# ACTION ITEM:
Write the listing out again, exactly as it appears.

AVAILABLE DATA below:
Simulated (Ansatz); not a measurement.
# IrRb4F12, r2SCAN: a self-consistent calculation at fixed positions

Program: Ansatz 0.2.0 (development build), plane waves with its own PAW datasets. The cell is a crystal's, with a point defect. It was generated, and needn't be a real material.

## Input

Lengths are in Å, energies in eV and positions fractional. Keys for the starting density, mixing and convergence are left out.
End of AVAILABLE DATA.

# WRITTEN SOLUTION:
Simulated (Ansatz); not a measurement.
# IrRb4F12, r2SCAN: a self-consistent calculation at fixed positions

Program: Ansatz 0.2.0 (development build), plane waves with its own PAW datasets. The cell is a crystal's, with a point defect. It was generated, and needn't be a real material.

## Input

Lengths are in Å, energies in eV and positions fractional. Keys for the starting density, mixing and convergence are left out.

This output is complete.